■ **TASK ITEM**: Read the entries that follow and give each one again precisely.

■ **INFORMATION SUPPLIED**:

- Opening Delimiter -

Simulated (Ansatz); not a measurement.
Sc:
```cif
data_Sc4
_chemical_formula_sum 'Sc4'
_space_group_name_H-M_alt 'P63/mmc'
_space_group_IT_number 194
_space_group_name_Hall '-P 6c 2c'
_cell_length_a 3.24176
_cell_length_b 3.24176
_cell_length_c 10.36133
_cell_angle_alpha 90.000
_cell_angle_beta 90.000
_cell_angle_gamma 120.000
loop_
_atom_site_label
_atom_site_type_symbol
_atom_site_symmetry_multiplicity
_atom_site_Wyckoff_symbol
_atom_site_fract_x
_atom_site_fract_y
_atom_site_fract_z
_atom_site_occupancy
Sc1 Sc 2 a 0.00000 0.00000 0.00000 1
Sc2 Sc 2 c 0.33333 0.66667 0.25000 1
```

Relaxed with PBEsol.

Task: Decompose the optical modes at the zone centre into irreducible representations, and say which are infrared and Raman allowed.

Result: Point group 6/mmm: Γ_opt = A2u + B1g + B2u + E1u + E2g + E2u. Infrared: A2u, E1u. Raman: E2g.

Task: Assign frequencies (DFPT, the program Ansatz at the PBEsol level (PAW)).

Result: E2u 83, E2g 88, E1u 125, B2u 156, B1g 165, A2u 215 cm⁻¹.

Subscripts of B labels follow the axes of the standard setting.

- Closing Delimiter -

■ **PROBLEM SOLUTION**:
Simulated (Ansatz); not a measurement.
Sc:
```cif
data_Sc4
_chemical_formula_sum 'Sc4'
_space_group_name_H-M_alt 'P63/mmc'
_space_group_IT_number 194
_space_group_name_Hall '-P 6c 2c'
_cell_length_a 3.24176
_cell_length_b 3.24176
_cell_length_c 10.36133
_cell_angle_alpha 90.000
_cell_angle_beta 90.000
_cell_angle_gamma 120.000
loop_
_atom_site_label
_atom_site_type_symbol
_atom_site_symmetry_multiplicity
_atom_site_Wyckoff_symbol
_atom_site_fract_x
_atom_site_fract_y
_atom_site_fract_z
_atom_site_occupancy
Sc1 Sc 2 a 0.00000 0.00000 0.00000 1
Sc2 Sc 2 c 0.33333 0.66667 0.25000 1
```

Relaxed with PBEsol.

Task: Decompose the optical modes at the zone centre into irreducible representations, and say which are infrared and Raman allowed.

Result: Point group 6/mmm: Γ_opt = A2u + B1g + B2u + E1u + E2g + E2u. Infrared: A2u, E1u. Raman: E2g.

Task: Assign frequencies (DFPT, the program Ansatz at the PBEsol level (PAW)).

Result: E2u 83, E2g 88, E1u 125, B2u 156, B1g 165, A2u 215 cm⁻¹.

Subscripts of B labels follow the axes of the standard setting.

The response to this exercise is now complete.